[Requirement]
In the material below, find the line with "HfTi2Si2 in VASP and in Ansatz" and the line with "Alike in both", then output those two lines and every line between them, exactly.

[Data for review]
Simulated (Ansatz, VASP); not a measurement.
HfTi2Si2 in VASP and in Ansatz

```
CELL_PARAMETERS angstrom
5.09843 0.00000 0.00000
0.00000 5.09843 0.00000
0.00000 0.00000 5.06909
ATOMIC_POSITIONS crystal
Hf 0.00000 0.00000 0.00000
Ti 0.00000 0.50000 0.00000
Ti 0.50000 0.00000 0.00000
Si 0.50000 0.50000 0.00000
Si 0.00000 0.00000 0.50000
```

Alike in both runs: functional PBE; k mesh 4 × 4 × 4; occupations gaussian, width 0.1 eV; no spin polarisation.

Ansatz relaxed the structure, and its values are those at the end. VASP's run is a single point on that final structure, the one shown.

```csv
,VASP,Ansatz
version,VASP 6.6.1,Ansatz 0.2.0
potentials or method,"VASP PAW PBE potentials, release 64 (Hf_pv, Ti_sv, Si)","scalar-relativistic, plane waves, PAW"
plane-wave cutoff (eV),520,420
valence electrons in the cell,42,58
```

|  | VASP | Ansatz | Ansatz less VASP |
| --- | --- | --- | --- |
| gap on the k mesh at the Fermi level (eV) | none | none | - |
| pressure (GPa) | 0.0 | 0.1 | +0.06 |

[Exercise output]
HfTi2Si2 in VASP and in Ansatz

```
CELL_PARAMETERS angstrom
5.09843 0.00000 0.00000
0.00000 5.09843 0.00000
0.00000 0.00000 5.06909
ATOMIC_POSITIONS crystal
Hf 0.00000 0.00000 0.00000
Ti 0.00000 0.50000 0.00000
Ti 0.50000 0.00000 0.00000
Si 0.50000 0.50000 0.00000
Si 0.00000 0.00000 0.50000
```

Alike in both runs: functional PBE; k mesh 4 × 4 × 4; occupations gaussian, width 0.1 eV; no spin polarisation.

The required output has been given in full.